### REQUIREMENT
Line by line, reproduce exactly the beginning of the listing below, ending with the line that contains "0.00536 | 0.00691 |" and adding nothing.

━━ DATA SECTION ━━

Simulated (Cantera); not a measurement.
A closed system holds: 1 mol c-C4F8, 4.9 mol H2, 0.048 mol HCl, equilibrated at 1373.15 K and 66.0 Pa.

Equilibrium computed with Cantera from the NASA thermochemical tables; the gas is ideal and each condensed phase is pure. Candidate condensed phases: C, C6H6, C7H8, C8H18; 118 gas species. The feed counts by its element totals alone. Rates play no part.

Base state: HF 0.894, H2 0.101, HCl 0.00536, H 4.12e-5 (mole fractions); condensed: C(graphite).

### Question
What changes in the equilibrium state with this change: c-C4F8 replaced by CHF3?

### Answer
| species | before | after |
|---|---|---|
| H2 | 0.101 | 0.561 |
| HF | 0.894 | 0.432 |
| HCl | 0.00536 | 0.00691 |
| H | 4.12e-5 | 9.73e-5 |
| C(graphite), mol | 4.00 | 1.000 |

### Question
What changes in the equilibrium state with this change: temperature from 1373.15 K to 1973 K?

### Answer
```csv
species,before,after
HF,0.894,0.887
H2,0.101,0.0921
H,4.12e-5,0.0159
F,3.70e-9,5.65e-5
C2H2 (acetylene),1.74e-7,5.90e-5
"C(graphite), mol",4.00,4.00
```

━━━

### EXPECTED ANSWER
Simulated (Cantera); not a measurement.
A closed system holds: 1 mol c-C4F8, 4.9 mol H2, 0.048 mol HCl, equilibrated at 1373.15 K and 66.0 Pa.

Equilibrium computed with Cantera from the NASA thermochemical tables; the gas is ideal and each condensed phase is pure. Candidate condensed phases: C, C6H6, C7H8, C8H18; 118 gas species. The feed counts by its element totals alone. Rates play no part.

Base state: HF 0.894, H2 0.101, HCl 0.00536, H 4.12e-5 (mole fractions); condensed: C(graphite).

### Question
What changes in the equilibrium state with this change: c-C4F8 replaced by CHF3?

### Answer
| species | before | after |
|---|---|---|
| H2 | 0.101 | 0.561 |
| HF | 0.894 | 0.432 |
| HCl | 0.00536 | 0.00691 |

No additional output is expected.